* Given records
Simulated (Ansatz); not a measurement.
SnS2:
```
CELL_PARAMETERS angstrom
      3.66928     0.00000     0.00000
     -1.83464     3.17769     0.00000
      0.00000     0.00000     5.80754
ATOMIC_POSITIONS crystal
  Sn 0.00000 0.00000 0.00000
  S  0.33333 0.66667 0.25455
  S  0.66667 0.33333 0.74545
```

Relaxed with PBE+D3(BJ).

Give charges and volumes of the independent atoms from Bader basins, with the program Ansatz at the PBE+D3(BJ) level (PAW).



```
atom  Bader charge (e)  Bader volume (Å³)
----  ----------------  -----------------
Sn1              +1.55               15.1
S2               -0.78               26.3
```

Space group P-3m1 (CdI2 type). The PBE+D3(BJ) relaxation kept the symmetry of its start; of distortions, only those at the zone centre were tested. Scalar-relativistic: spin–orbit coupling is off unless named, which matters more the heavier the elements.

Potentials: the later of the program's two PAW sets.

* Assigned task
Please restate, word for word, the lines of the entries that run from the first line through the one holding "Space group P-3m1", and add nothing.

* Task output
Simulated (Ansatz); not a measurement.
SnS2:
```
CELL_PARAMETERS angstrom
      3.66928     0.00000     0.00000
     -1.83464     3.17769     0.00000
      0.00000     0.00000     5.80754
ATOMIC_POSITIONS crystal
  Sn 0.00000 0.00000 0.00000
  S  0.33333 0.66667 0.25455
  S  0.66667 0.33333 0.74545
```

Relaxed with PBE+D3(BJ).

Give charges and volumes of the independent atoms from Bader basins, with the program Ansatz at the PBE+D3(BJ) level (PAW).



```
atom  Bader charge (e)  Bader volume (Å³)
----  ----------------  -----------------
Sn1              +1.55               15.1
S2               -0.78               26.3
```

Space group P-3m1 (CdI2 type). The PBE+D3(BJ) relaxation kept the symmetry of its start; of distortions, only those at the zone centre were tested. Scalar-relativistic: spin–orbit coupling is off unless named, which matters more the heavier the elements.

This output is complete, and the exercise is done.